> EXTRACTED INFORMATION:
....

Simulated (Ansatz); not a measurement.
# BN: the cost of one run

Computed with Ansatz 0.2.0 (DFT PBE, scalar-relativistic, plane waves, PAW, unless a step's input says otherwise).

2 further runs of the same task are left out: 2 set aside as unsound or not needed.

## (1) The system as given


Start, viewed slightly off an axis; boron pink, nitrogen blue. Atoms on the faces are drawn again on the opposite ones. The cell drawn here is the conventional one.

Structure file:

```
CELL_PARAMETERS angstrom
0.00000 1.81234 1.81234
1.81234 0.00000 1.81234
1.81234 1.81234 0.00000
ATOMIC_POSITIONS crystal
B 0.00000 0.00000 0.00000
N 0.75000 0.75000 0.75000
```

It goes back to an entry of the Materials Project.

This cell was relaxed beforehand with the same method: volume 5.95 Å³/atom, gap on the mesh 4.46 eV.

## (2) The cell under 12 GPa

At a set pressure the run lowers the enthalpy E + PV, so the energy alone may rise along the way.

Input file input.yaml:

....

> WORK REQUEST:
Repeat the material, keeping every word exactly as it is.

> EXERCISE RESULT:
Simulated (Ansatz); not a measurement.
# BN: the cost of one run

Computed with Ansatz 0.2.0 (DFT PBE, scalar-relativistic, plane waves, PAW, unless a step's input says otherwise).

2 further runs of the same task are left out: 2 set aside as unsound or not needed.

## (1) The system as given


Start, viewed slightly off an axis; boron pink, nitrogen blue. Atoms on the faces are drawn again on the opposite ones. The cell drawn here is the conventional one.

Structure file:

```
CELL_PARAMETERS angstrom
0.00000 1.81234 1.81234
1.81234 0.00000 1.81234
1.81234 1.81234 0.00000
ATOMIC_POSITIONS crystal
B 0.00000 0.00000 0.00000
N 0.75000 0.75000 0.75000
```

It goes back to an entry of the Materials Project.

This cell was relaxed beforehand with the same method: volume 5.95 Å³/atom, gap on the mesh 4.46 eV.

## (2) The cell under 12 GPa

At a set pressure the run lowers the enthalpy E + PV, so the energy alone may rise along the way.

Input file input.yaml:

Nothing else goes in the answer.